• _WORK ORDER_
Would you give the entries below again, precisely as they are written?

• _EXERCISE DATA_
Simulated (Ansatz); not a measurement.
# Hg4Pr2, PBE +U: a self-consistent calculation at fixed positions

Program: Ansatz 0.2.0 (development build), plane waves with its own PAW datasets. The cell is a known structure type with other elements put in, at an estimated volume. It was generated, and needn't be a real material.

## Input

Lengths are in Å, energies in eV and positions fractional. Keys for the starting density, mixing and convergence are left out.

• _EXERCISE ANSWER_
Simulated (Ansatz); not a measurement.
# Hg4Pr2, PBE +U: a self-consistent calculation at fixed positions

Program: Ansatz 0.2.0 (development build), plane waves with its own PAW datasets. The cell is a known structure type with other elements put in, at an estimated volume. It was generated, and needn't be a real material.

## Input

Lengths are in Å, energies in eV and positions fractional. Keys for the starting density, mixing and convergence are left out.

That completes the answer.